> _TASK ITEM_
The required output is the full listing below, reproduced word for word.

════

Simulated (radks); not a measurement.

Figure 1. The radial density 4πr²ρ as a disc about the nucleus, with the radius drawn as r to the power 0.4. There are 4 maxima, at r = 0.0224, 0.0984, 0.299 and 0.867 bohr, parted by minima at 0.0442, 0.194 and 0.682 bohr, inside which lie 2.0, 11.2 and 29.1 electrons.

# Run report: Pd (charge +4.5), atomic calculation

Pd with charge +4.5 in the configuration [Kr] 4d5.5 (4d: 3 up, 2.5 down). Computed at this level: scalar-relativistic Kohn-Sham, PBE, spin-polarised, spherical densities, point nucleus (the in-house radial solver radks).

════

> _ANSWER SECTION_
Simulated (radks); not a measurement.

Figure 1. The radial density 4πr²ρ as a disc about the nucleus, with the radius drawn as r to the power 0.4. There are 4 maxima, at r = 0.0224, 0.0984, 0.299 and 0.867 bohr, parted by minima at 0.0442, 0.194 and 0.682 bohr, inside which lie 2.0, 11.2 and 29.1 electrons.

# Run report: Pd (charge +4.5), atomic calculation

Pd with charge +4.5 in the configuration [Kr] 4d5.5 (4d: 3 up, 2.5 down). Computed at this level: scalar-relativistic Kohn-Sham, PBE, spin-polarised, spherical densities, point nucleus (the in-house radial solver radks).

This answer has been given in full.